**Activity**: Give again, word for word, every line below from the one that has "Over 5 steps" through the one that has "-0.26 | 139.08 |", both included, and no others.

◇ ◇ ◇ ◇ ◇ ◇ ◇
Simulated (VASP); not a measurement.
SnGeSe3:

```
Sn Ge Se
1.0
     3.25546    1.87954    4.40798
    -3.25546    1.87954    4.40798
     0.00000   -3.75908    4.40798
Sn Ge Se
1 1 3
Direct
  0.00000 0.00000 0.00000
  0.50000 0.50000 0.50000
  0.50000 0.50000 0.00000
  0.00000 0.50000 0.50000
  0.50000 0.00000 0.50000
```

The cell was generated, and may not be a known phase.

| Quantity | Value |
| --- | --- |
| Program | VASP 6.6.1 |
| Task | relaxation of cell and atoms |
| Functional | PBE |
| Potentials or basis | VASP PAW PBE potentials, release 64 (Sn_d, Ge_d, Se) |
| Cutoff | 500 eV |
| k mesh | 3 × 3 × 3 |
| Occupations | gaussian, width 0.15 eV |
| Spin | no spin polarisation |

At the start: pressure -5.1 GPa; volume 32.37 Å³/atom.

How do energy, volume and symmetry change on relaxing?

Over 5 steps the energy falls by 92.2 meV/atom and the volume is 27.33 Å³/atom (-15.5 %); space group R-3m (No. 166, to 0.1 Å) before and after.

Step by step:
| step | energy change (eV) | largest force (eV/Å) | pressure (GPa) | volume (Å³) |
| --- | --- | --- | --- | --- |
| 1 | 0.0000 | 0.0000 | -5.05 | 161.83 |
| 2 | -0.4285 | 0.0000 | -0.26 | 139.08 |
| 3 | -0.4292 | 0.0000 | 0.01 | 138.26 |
◇ ◇ ◇ ◇ ◇ ◇ ◇

**Reply**:
Over 5 steps the energy falls by 92.2 meV/atom and the volume is 27.33 Å³/atom (-15.5 %); space group R-3m (No. 166, to 0.1 Å) before and after.

Step by step:
| step | energy change (eV) | largest force (eV/Å) | pressure (GPa) | volume (Å³) |
| --- | --- | --- | --- | --- |
| 1 | 0.0000 | 0.0000 | -5.05 | 161.83 |
| 2 | -0.4285 | 0.0000 | -0.26 | 139.08 |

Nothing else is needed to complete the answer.